▶ [Work request]
Return, in their exact form, the lines that lie between the start of the data below and the line containing "In this model", with both ends included.

▶ [Extracted data]
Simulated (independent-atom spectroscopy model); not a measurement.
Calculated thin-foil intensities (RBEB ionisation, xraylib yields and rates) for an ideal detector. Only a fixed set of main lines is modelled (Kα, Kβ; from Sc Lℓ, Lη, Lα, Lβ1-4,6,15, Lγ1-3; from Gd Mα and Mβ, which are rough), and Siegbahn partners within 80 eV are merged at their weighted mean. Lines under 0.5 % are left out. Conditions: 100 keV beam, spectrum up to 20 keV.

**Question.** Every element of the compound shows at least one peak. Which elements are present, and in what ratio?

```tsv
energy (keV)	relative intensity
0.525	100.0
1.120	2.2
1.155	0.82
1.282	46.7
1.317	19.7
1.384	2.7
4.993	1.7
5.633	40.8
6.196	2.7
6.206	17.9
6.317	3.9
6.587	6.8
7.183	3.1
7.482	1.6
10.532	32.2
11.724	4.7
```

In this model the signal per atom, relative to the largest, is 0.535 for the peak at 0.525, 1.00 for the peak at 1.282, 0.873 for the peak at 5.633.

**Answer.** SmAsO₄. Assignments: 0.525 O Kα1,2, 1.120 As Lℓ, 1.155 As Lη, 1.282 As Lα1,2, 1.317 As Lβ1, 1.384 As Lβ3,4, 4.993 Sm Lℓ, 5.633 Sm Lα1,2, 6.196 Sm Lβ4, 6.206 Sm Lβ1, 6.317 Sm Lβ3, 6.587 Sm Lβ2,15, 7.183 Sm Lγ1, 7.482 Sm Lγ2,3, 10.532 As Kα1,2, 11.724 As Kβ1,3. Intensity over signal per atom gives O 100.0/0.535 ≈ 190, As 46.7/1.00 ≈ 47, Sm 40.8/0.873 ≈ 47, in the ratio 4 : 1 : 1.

▶ [Answer area]
Simulated (independent-atom spectroscopy model); not a measurement.
Calculated thin-foil intensities (RBEB ionisation, xraylib yields and rates) for an ideal detector. Only a fixed set of main lines is modelled (Kα, Kβ; from Sc Lℓ, Lη, Lα, Lβ1-4,6,15, Lγ1-3; from Gd Mα and Mβ, which are rough), and Siegbahn partners within 80 eV are merged at their weighted mean. Lines under 0.5 % are left out. Conditions: 100 keV beam, spectrum up to 20 keV.

**Question.** Every element of the compound shows at least one peak. Which elements are present, and in what ratio?

```tsv
energy (keV)	relative intensity
0.525	100.0
1.120	2.2
1.155	0.82
1.282	46.7
1.317	19.7
1.384	2.7
4.993	1.7
5.633	40.8
6.196	2.7
6.206	17.9
6.317	3.9
6.587	6.8
7.183	3.1
7.482	1.6
10.532	32.2
11.724	4.7
```

In this model the signal per atom, relative to the largest, is 0.535 for the peak at 0.525, 1.00 for the peak at 1.282, 0.873 for the peak at 5.633.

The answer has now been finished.